● WORK REQUEST
Would you retype all of these records exactly?

(RECORDED INFORMATION)
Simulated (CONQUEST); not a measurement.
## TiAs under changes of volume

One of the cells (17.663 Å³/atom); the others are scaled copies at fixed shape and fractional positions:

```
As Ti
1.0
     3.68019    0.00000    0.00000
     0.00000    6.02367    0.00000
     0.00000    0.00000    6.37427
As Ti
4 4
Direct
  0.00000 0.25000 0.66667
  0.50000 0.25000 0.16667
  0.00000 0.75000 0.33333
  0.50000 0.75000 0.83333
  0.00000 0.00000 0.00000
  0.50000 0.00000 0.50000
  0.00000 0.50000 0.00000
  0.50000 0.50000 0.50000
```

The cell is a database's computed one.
(End RECORDED INFORMATION)

● ANSWER SECTION
Simulated (CONQUEST); not a measurement.
## TiAs under changes of volume

One of the cells (17.663 Å³/atom); the others are scaled copies at fixed shape and fractional positions:

```
As Ti
1.0
     3.68019    0.00000    0.00000
     0.00000    6.02367    0.00000
     0.00000    0.00000    6.37427
As Ti
4 4
Direct
  0.00000 0.25000 0.66667
  0.50000 0.25000 0.16667
  0.00000 0.75000 0.33333
  0.50000 0.75000 0.83333
  0.00000 0.00000 0.00000
  0.50000 0.00000 0.50000
  0.00000 0.50000 0.00000
  0.50000 0.50000 0.50000
```

The cell is a database's computed one.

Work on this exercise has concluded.